(Action item) Please return the lines of the data below, word for word, from the first line through the line containing "Cell (relaxed at".

(Data section)
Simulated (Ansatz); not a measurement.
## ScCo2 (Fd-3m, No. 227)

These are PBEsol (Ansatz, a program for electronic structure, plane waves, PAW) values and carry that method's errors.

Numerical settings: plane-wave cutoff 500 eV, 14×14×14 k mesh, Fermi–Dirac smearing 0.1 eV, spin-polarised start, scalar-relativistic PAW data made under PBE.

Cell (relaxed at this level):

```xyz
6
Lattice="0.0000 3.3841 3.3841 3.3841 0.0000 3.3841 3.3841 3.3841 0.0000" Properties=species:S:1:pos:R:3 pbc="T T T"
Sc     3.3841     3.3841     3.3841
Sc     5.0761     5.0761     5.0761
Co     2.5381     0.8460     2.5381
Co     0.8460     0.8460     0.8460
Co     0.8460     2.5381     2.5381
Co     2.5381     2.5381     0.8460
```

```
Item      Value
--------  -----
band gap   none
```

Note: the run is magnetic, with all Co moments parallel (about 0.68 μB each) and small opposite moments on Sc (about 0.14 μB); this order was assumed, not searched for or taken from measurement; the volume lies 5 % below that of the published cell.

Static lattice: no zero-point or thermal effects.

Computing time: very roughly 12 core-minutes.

(Answer box)
Simulated (Ansatz); not a measurement.
## ScCo2 (Fd-3m, No. 227)

These are PBEsol (Ansatz, a program for electronic structure, plane waves, PAW) values and carry that method's errors.

Numerical settings: plane-wave cutoff 500 eV, 14×14×14 k mesh, Fermi–Dirac smearing 0.1 eV, spin-polarised start, scalar-relativistic PAW data made under PBE.

Cell (relaxed at this level):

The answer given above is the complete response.